______

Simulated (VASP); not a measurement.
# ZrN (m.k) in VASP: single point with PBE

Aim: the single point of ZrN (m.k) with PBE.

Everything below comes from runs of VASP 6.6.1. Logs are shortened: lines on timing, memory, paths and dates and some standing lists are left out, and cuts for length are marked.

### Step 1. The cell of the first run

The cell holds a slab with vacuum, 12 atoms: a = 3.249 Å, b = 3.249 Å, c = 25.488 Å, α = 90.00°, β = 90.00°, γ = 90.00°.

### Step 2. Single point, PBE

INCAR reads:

______

**Assignment:**
Between the first line of the entries above and the line with "The cell holds", both included, copy every line exactly and nothing outside that range.

**Answer section:**
Simulated (VASP); not a measurement.
# ZrN (m.k) in VASP: single point with PBE

Aim: the single point of ZrN (m.k) with PBE.

Everything below comes from runs of VASP 6.6.1. Logs are shortened: lines on timing, memory, paths and dates and some standing lists are left out, and cuts for length are marked.

### Step 1. The cell of the first run

The cell holds a slab with vacuum, 12 atoms: a = 3.249 Å, b = 3.249 Å, c = 25.488 Å, α = 90.00°, β = 90.00°, γ = 90.00°.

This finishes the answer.